### Work order
All entries are to be retyped without alteration.

### Dataset records
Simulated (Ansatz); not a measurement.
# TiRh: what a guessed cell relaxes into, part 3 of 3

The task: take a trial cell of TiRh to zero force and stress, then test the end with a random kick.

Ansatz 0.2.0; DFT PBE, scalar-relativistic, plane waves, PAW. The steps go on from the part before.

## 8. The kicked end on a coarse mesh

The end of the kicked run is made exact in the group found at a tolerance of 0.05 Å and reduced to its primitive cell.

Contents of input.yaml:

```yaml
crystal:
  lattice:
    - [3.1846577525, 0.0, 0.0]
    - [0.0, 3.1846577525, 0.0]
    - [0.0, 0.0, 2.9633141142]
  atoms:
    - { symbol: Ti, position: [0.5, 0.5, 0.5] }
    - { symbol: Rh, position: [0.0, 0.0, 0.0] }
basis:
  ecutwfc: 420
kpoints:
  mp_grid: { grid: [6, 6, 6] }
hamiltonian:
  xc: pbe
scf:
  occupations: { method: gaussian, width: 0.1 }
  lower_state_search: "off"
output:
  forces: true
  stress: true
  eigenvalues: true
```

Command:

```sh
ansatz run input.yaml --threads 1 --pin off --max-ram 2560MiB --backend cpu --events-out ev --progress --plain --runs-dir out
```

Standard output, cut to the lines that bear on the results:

### Answer space
Simulated (Ansatz); not a measurement.
# TiRh: what a guessed cell relaxes into, part 3 of 3

The task: take a trial cell of TiRh to zero force and stress, then test the end with a random kick.

Ansatz 0.2.0; DFT PBE, scalar-relativistic, plane waves, PAW. The steps go on from the part before.

## 8. The kicked end on a coarse mesh

The end of the kicked run is made exact in the group found at a tolerance of 0.05 Å and reduced to its primitive cell.

Contents of input.yaml:

```yaml
crystal:
  lattice:
    - [3.1846577525, 0.0, 0.0]
    - [0.0, 3.1846577525, 0.0]
    - [0.0, 0.0, 2.9633141142]
  atoms:
    - { symbol: Ti, position: [0.5, 0.5, 0.5] }
    - { symbol: Rh, position: [0.0, 0.0, 0.0] }
basis:
  ecutwfc: 420
kpoints:
  mp_grid: { grid: [6, 6, 6] }
hamiltonian:
  xc: pbe
scf:
  occupations: { method: gaussian, width: 0.1 }
  lower_state_search: "off"
output:
  forces: true
  stress: true
  eigenvalues: true
```

Command:

```sh
ansatz run input.yaml --threads 1 --pin off --max-ram 2560MiB --backend cpu --events-out ev --progress --plain --runs-dir out
```

Standard output, cut to the lines that bear on the results:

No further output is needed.